* _ASSIGNMENT_
What is needed is an exact copy of the lines in the listing below, from the one with "# 1 layers of" up to and including the one with "Quantum ESPRESSO 7.5;", with no other lines.

* _DATA SUPPLIED_
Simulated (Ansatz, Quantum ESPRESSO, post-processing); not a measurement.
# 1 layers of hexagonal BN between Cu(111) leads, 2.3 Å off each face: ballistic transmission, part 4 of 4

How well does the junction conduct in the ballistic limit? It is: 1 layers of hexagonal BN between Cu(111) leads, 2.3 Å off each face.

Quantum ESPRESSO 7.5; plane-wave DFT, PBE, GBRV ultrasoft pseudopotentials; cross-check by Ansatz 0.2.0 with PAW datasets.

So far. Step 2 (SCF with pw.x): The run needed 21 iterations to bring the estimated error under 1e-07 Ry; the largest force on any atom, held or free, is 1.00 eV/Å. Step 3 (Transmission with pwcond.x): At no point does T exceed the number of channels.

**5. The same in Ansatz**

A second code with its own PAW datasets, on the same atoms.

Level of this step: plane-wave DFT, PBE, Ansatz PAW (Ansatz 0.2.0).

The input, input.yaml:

* _RESPONSE AREA_
# 1 layers of hexagonal BN between Cu(111) leads, 2.3 Å off each face: ballistic transmission, part 4 of 4

How well does the junction conduct in the ballistic limit? It is: 1 layers of hexagonal BN between Cu(111) leads, 2.3 Å off each face.

Quantum ESPRESSO 7.5; plane-wave DFT, PBE, GBRV ultrasoft pseudopotentials; cross-check by Ansatz 0.2.0 with PAW datasets.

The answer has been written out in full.